=== Begin Enclosure ===

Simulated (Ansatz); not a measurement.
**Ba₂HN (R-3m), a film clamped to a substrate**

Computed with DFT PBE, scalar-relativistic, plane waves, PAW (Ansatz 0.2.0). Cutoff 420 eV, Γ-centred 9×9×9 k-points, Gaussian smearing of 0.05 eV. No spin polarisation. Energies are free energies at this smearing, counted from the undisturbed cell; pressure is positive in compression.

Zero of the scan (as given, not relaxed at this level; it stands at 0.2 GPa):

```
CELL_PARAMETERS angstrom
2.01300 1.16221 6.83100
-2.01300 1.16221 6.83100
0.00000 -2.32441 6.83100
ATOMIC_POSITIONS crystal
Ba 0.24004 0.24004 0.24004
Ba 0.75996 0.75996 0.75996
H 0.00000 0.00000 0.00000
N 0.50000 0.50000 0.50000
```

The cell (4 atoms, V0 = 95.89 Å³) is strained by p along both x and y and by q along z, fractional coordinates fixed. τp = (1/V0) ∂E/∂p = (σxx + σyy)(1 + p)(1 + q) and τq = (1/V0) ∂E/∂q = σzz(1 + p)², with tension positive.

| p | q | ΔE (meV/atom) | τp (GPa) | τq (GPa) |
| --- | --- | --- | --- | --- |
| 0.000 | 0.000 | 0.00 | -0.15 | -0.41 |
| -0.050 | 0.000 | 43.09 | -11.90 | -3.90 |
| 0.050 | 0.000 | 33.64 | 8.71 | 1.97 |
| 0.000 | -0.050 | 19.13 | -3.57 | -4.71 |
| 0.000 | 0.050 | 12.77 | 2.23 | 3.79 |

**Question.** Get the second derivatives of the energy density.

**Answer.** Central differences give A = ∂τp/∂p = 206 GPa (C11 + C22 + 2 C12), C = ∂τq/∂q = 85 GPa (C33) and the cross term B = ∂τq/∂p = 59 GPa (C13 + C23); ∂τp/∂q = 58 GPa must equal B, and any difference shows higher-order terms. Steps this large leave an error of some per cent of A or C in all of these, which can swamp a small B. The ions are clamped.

=== End Enclosure ===

__Work order__.
From the material above, copy exactly the lines between the line holding "-0.15 | -0.41 |" and the line holding "the energy density.", inclusive, and only those.

__Answer section__.
| 0.000 | 0.000 | 0.00 | -0.15 | -0.41 |
| -0.050 | 0.000 | 43.09 | -11.90 | -3.90 |
| 0.050 | 0.000 | 33.64 | 8.71 | 1.97 |
| 0.000 | -0.050 | 19.13 | -3.57 | -4.71 |
| 0.000 | 0.050 | 12.77 | 2.23 | 3.79 |

**Question.** Get the second derivatives of the energy density.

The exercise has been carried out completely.